(SUPPLIED DATA)
┌──
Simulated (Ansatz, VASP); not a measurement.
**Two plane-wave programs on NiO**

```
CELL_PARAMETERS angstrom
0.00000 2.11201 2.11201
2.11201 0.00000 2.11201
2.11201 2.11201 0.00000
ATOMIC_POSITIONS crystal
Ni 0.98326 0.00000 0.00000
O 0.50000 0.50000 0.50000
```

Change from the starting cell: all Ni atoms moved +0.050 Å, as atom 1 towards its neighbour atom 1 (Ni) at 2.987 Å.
└──

Transcribe each entry verbatim, leaving none out.

(TASK RESPONSE)
Simulated (Ansatz, VASP); not a measurement.
**Two plane-wave programs on NiO**

```
CELL_PARAMETERS angstrom
0.00000 2.11201 2.11201
2.11201 0.00000 2.11201
2.11201 2.11201 0.00000
ATOMIC_POSITIONS crystal
Ni 0.98326 0.00000 0.00000
O 0.50000 0.50000 0.50000
```

Change from the starting cell: all Ni atoms moved +0.050 Å, as atom 1 towards its neighbour atom 1 (Ni) at 2.987 Å.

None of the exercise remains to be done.